Dataset content:
== Segment start ==
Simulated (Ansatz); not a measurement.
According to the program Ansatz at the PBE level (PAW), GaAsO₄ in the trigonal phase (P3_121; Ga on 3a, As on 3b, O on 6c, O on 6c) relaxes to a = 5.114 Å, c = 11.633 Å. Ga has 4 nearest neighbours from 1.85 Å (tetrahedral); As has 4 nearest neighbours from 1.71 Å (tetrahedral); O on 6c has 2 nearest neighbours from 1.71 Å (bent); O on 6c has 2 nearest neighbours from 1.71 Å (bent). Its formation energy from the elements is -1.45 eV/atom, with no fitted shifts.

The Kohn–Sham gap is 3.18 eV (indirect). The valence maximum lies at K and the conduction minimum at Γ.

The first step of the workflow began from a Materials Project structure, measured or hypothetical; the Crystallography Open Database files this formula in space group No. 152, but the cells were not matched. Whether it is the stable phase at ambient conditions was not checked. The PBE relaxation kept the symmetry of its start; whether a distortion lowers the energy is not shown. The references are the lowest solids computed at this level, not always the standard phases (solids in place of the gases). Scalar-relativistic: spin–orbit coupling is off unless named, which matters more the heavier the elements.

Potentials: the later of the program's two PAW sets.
== Segment end ==

Brief: Which lines run from the one holding "The Kohn–Sham gap" through the one holding "The first step" in the records above? Repeat them exactly, both included, and nothing more.

Written response:
The Kohn–Sham gap is 3.18 eV (indirect). The valence maximum lies at K and the conduction minimum at Γ.

The first step of the workflow began from a Materials Project structure, measured or hypothetical; the Crystallography Open Database files this formula in space group No. 152, but the cells were not matched. Whether it is the stable phase at ambient conditions was not checked. The PBE relaxation kept the symmetry of its start; whether a distortion lowers the energy is not shown. The references are the lowest solids computed at this level, not always the standard phases (solids in place of the gases). Scalar-relativistic: spin–orbit coupling is off unless named, which matters more the heavier the elements.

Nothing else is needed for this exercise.